• **DATA SHOWN**
*** Begin section ***

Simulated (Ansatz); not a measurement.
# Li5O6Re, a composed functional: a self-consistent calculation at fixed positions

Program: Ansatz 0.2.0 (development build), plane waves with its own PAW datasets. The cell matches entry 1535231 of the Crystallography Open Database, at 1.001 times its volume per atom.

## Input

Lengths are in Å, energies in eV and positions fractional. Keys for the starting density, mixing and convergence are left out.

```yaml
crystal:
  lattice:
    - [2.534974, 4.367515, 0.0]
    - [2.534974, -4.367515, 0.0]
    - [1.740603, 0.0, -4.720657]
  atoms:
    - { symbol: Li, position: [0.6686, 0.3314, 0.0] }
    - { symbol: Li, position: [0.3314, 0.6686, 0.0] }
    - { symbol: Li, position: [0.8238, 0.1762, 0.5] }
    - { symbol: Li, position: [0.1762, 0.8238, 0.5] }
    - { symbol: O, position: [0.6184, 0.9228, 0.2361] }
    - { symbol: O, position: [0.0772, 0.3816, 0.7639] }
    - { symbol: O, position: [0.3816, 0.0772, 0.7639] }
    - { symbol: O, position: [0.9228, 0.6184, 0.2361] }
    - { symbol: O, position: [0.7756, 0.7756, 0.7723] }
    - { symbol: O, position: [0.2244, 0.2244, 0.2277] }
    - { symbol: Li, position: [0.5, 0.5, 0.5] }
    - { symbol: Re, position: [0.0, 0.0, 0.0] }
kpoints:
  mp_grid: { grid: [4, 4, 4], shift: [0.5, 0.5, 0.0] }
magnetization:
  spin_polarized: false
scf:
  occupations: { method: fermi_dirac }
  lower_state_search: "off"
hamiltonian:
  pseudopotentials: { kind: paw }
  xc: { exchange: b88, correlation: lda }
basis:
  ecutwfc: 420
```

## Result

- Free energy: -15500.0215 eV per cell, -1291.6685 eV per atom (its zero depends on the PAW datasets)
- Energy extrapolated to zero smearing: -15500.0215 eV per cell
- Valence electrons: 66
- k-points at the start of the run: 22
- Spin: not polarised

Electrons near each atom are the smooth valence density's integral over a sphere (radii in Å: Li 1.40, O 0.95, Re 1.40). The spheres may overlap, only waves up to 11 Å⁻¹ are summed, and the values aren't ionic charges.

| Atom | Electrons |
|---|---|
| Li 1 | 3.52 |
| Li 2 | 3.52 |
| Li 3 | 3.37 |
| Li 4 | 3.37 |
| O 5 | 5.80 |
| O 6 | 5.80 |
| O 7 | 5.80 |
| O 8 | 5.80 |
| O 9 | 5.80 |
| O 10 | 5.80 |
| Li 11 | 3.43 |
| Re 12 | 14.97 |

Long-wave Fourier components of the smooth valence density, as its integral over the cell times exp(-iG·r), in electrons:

*** End section ***

• **ASSIGNMENT**
Reproduce verbatim the lines above, from the line with "- Energy extrapolated" through the line with "12 | 14.97 |".

• **WRITTEN REPLY**
- Energy extrapolated to zero smearing: -15500.0215 eV per cell
- Valence electrons: 66
- k-points at the start of the run: 22
- Spin: not polarised

Electrons near each atom are the smooth valence density's integral over a sphere (radii in Å: Li 1.40, O 0.95, Re 1.40). The spheres may overlap, only waves up to 11 Å⁻¹ are summed, and the values aren't ionic charges.

| Atom | Electrons |
|---|---|
| Li 1 | 3.52 |
| Li 2 | 3.52 |
| Li 3 | 3.37 |
| Li 4 | 3.37 |
| O 5 | 5.80 |
| O 6 | 5.80 |
| O 7 | 5.80 |
| O 8 | 5.80 |
| O 9 | 5.80 |
| O 10 | 5.80 |
| Li 11 | 3.43 |
| Re 12 | 14.97 |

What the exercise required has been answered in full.